### Given records

_____

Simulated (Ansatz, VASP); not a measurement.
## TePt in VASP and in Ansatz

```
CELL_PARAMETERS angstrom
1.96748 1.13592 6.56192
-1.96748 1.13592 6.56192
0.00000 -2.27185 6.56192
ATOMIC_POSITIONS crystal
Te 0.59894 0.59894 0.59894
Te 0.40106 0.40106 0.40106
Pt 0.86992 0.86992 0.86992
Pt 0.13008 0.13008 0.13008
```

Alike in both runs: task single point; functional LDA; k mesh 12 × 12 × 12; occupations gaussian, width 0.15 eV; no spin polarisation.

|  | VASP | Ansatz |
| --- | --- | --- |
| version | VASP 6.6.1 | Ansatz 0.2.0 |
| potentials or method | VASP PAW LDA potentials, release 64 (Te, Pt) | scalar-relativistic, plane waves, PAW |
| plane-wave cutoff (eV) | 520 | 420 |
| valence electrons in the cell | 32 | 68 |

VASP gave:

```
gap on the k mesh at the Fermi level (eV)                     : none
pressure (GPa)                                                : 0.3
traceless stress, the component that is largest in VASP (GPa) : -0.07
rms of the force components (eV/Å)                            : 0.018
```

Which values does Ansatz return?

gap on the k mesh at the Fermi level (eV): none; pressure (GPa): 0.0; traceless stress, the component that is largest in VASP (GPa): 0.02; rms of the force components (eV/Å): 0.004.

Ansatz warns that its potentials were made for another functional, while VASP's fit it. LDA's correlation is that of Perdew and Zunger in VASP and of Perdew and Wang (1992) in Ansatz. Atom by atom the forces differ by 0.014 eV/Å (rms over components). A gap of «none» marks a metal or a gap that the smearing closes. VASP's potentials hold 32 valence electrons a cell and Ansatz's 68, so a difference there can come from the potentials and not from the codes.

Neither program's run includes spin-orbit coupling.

_____

### Action item
Return nothing but the lines from the first line of the listing through the line with "Ansatz 0.2.0 |", please, keeping every one of them unchanged.

### Task result
Simulated (Ansatz, VASP); not a measurement.
## TePt in VASP and in Ansatz

```
CELL_PARAMETERS angstrom
1.96748 1.13592 6.56192
-1.96748 1.13592 6.56192
0.00000 -2.27185 6.56192
ATOMIC_POSITIONS crystal
Te 0.59894 0.59894 0.59894
Te 0.40106 0.40106 0.40106
Pt 0.86992 0.86992 0.86992
Pt 0.13008 0.13008 0.13008
```

Alike in both runs: task single point; functional LDA; k mesh 12 × 12 × 12; occupations gaussian, width 0.15 eV; no spin polarisation.

|  | VASP | Ansatz |
| --- | --- | --- |
| version | VASP 6.6.1 | Ansatz 0.2.0 |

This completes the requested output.